■ **Information shown**:
··········

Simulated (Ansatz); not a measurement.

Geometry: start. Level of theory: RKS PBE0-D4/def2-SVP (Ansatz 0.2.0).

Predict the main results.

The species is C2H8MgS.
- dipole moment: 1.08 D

··········

■ **Assigned task**:
From the material above, set down exactly the lines between the line holding "Geometry: start. Level" and the line holding "The species is C2H8MgS.", inclusive. Include nothing else.

■ **Exercise result**:
Geometry: start. Level of theory: RKS PBE0-D4/def2-SVP (Ansatz 0.2.0).

Predict the main results.

The species is C2H8MgS.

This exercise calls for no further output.